DATA EXTRACT |
* * * *

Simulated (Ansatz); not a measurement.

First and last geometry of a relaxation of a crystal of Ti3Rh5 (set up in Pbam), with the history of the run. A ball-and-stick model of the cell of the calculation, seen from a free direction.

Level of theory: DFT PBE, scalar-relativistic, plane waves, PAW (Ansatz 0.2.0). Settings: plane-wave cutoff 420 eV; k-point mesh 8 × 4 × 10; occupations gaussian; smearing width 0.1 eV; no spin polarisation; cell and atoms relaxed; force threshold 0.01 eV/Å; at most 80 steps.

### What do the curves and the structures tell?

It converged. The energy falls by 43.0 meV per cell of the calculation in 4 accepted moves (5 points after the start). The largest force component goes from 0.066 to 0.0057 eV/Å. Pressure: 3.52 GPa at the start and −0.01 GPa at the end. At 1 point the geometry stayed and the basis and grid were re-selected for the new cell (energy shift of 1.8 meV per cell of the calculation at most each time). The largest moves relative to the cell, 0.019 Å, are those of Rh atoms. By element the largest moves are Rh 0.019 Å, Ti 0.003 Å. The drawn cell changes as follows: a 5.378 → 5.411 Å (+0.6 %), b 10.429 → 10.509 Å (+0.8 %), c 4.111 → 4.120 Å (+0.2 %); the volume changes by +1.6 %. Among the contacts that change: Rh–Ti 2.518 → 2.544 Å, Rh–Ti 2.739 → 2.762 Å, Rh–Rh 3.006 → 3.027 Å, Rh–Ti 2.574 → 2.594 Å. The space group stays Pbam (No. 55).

* * * *

WORK INSTRUCTION |
From the start of the data to the line that holds "### What do", retype each line exactly, with both ends included.

WRITTEN ANSWER |
Simulated (Ansatz); not a measurement.

First and last geometry of a relaxation of a crystal of Ti3Rh5 (set up in Pbam), with the history of the run. A ball-and-stick model of the cell of the calculation, seen from a free direction.

Level of theory: DFT PBE, scalar-relativistic, plane waves, PAW (Ansatz 0.2.0). Settings: plane-wave cutoff 420 eV; k-point mesh 8 × 4 × 10; occupations gaussian; smearing width 0.1 eV; no spin polarisation; cell and atoms relaxed; force threshold 0.01 eV/Å; at most 80 steps.

### What do the curves and the structures tell?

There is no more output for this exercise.